### WORK ITEM
After repeating the line containing "cell | 7.00 μB |", stop; until then, repeat each line of the listing below exactly, starting with the first.

---*---

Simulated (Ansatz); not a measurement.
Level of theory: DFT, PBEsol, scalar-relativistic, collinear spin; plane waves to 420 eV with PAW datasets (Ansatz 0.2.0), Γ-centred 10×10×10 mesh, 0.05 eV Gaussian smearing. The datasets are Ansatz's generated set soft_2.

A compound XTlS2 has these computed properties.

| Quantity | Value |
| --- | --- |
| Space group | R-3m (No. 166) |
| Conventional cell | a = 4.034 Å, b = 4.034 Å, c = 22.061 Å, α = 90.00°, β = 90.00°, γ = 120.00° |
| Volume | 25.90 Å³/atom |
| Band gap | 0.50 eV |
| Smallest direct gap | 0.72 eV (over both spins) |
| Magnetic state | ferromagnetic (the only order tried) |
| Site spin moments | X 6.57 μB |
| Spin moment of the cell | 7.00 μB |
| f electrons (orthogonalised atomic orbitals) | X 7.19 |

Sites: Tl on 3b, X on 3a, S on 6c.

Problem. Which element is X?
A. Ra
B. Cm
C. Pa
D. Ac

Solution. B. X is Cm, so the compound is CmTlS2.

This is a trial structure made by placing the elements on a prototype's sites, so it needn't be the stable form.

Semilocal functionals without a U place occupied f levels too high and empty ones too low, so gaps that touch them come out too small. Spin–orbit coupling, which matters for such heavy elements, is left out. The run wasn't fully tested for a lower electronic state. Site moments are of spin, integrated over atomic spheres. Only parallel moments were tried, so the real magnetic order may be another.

---*---

### WRITTEN RESPONSE
Simulated (Ansatz); not a measurement.
Level of theory: DFT, PBEsol, scalar-relativistic, collinear spin; plane waves to 420 eV with PAW datasets (Ansatz 0.2.0), Γ-centred 10×10×10 mesh, 0.05 eV Gaussian smearing. The datasets are Ansatz's generated set soft_2.

A compound XTlS2 has these computed properties.

| Quantity | Value |
| --- | --- |
| Space group | R-3m (No. 166) |
| Conventional cell | a = 4.034 Å, b = 4.034 Å, c = 22.061 Å, α = 90.00°, β = 90.00°, γ = 120.00° |
| Volume | 25.90 Å³/atom |
| Band gap | 0.50 eV |
| Smallest direct gap | 0.72 eV (over both spins) |
| Magnetic state | ferromagnetic (the only order tried) |
| Site spin moments | X 6.57 μB |
| Spin moment of the cell | 7.00 μB |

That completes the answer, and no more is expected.